(Action item): Retype, without any change, the first line of the records and every line after it through the one containing "Ansatz 0.2.0; plane-wave".

(Available data):
####################

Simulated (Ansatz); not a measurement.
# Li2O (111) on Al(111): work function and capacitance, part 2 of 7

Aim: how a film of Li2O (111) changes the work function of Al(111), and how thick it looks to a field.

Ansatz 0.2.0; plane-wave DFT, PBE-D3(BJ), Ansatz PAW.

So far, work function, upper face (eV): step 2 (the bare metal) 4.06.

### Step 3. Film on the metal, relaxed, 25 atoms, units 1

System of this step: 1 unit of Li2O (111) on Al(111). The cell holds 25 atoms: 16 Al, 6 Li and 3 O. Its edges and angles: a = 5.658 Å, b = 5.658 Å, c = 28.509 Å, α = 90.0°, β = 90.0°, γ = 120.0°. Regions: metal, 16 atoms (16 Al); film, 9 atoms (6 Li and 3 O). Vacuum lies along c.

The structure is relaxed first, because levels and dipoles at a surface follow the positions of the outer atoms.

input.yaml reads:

####################

(Task result):
Simulated (Ansatz); not a measurement.
# Li2O (111) on Al(111): work function and capacitance, part 2 of 7

Aim: how a film of Li2O (111) changes the work function of Al(111), and how thick it looks to a field.

Ansatz 0.2.0; plane-wave DFT, PBE-D3(BJ), Ansatz PAW.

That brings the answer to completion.